-*-*-
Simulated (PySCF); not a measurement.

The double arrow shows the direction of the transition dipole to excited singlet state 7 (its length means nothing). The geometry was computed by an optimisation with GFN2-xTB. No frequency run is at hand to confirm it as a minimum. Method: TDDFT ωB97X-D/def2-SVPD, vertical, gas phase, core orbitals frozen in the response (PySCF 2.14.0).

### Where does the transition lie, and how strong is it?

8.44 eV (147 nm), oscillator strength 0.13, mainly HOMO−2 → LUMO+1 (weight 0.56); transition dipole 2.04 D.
-*-*-

__WORK ITEM__
Keeping every line exactly as it is, retype the entries shown above.

__WORKED SOLUTION__
Simulated (PySCF); not a measurement.

The double arrow shows the direction of the transition dipole to excited singlet state 7 (its length means nothing). The geometry was computed by an optimisation with GFN2-xTB. No frequency run is at hand to confirm it as a minimum. Method: TDDFT ωB97X-D/def2-SVPD, vertical, gas phase, core orbitals frozen in the response (PySCF 2.14.0).

### Where does the transition lie, and how strong is it?

8.44 eV (147 nm), oscillator strength 0.13, mainly HOMO−2 → LUMO+1 (weight 0.56); transition dipole 2.04 D.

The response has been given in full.